### EXCERPTED RECORDS
%%

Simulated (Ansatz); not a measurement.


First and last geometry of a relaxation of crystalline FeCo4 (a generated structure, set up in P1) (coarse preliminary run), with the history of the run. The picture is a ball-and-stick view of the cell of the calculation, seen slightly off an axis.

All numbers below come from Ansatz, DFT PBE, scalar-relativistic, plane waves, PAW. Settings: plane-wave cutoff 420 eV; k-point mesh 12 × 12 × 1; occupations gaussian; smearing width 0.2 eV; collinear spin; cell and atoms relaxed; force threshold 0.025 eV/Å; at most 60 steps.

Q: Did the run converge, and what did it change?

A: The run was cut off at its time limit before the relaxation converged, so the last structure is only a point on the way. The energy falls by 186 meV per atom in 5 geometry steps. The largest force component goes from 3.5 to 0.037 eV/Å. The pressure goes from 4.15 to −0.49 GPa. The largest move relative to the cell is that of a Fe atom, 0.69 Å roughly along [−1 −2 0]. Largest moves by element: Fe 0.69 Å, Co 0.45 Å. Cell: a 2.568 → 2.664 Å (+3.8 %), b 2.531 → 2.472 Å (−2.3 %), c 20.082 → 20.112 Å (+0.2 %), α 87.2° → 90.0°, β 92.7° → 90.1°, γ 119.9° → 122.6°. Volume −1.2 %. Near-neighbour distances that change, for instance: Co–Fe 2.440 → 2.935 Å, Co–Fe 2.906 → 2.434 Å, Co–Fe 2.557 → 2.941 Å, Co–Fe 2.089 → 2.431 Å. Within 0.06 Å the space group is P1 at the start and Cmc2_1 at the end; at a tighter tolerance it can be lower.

%%

### WORK INSTRUCTION
Reproduce the entries above exactly, starting at their first line and finishing with the line that contains "Q: Did the run".

### WRITTEN ANSWER
Simulated (Ansatz); not a measurement.


First and last geometry of a relaxation of crystalline FeCo4 (a generated structure, set up in P1) (coarse preliminary run), with the history of the run. The picture is a ball-and-stick view of the cell of the calculation, seen slightly off an axis.

All numbers below come from Ansatz, DFT PBE, scalar-relativistic, plane waves, PAW. Settings: plane-wave cutoff 420 eV; k-point mesh 12 × 12 × 1; occupations gaussian; smearing width 0.2 eV; collinear spin; cell and atoms relaxed; force threshold 0.025 eV/Å; at most 60 steps.

Q: Did the run converge, and what did it change?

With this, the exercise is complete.